Go through the entries below and write each one out exactly.

__Extracted data__
════════════════════
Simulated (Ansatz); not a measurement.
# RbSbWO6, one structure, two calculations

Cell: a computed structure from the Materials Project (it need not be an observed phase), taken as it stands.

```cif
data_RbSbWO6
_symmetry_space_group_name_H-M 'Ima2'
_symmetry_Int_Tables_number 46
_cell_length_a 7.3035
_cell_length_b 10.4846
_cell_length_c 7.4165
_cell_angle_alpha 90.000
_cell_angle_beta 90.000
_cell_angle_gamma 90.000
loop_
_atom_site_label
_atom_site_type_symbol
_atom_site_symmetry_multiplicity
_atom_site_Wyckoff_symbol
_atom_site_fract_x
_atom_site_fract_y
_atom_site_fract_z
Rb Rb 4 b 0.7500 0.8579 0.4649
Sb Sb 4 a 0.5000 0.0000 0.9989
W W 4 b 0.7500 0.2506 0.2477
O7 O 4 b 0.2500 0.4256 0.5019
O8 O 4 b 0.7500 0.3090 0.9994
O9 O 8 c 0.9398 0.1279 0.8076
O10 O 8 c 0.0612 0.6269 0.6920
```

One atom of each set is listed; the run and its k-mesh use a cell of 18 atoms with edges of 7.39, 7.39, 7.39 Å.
════════════════════

__Task solution__
Simulated (Ansatz); not a measurement.
# RbSbWO6, one structure, two calculations

Cell: a computed structure from the Materials Project (it need not be an observed phase), taken as it stands.

```cif
data_RbSbWO6
_symmetry_space_group_name_H-M 'Ima2'
_symmetry_Int_Tables_number 46
_cell_length_a 7.3035
_cell_length_b 10.4846
_cell_length_c 7.4165
_cell_angle_alpha 90.000
_cell_angle_beta 90.000
_cell_angle_gamma 90.000
loop_
_atom_site_label
_atom_site_type_symbol
_atom_site_symmetry_multiplicity
_atom_site_Wyckoff_symbol
_atom_site_fract_x
_atom_site_fract_y
_atom_site_fract_z
Rb Rb 4 b 0.7500 0.8579 0.4649
Sb Sb 4 a 0.5000 0.0000 0.9989
W W 4 b 0.7500 0.2506 0.2477
O7 O 4 b 0.2500 0.4256 0.5019
O8 O 4 b 0.7500 0.3090 0.9994
O9 O 8 c 0.9398 0.1279 0.8076
O10 O 8 c 0.0612 0.6269 0.6920
```

One atom of each set is listed; the run and its k-mesh use a cell of 18 atoms with edges of 7.39, 7.39, 7.39 Å.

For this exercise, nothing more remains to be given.